════

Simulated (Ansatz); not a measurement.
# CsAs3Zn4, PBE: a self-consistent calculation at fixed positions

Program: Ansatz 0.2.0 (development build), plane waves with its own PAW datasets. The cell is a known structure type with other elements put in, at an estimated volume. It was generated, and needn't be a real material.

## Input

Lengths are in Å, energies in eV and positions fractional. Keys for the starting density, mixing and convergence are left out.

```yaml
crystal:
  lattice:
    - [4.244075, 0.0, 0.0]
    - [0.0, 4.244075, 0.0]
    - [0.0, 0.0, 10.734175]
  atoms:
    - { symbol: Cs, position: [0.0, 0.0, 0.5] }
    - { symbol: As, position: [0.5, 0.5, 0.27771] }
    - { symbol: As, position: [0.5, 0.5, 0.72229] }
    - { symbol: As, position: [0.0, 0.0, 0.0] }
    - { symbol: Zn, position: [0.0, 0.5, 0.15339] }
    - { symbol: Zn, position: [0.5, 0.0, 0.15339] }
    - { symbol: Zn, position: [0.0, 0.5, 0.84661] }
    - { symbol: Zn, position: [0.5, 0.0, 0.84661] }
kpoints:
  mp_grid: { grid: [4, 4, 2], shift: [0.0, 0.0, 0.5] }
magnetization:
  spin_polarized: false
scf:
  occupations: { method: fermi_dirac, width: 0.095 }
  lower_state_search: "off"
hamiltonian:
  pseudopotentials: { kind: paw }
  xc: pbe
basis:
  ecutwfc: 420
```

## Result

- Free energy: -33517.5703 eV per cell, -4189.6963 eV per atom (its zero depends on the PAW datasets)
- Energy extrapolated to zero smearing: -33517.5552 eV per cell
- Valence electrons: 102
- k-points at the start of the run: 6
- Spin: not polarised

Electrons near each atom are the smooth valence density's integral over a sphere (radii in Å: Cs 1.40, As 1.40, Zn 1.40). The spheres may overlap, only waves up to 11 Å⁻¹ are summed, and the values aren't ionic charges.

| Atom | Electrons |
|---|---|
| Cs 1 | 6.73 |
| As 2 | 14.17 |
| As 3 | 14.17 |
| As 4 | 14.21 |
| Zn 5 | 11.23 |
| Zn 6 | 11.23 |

════

▶ [Activity]
Starting at the first line of the data above, retype each line exactly until you reach the line containing "# CsAs3Zn4, PBE: a", and include that line too.

▶ [Written response]
Simulated (Ansatz); not a measurement.
# CsAs3Zn4, PBE: a self-consistent calculation at fixed positions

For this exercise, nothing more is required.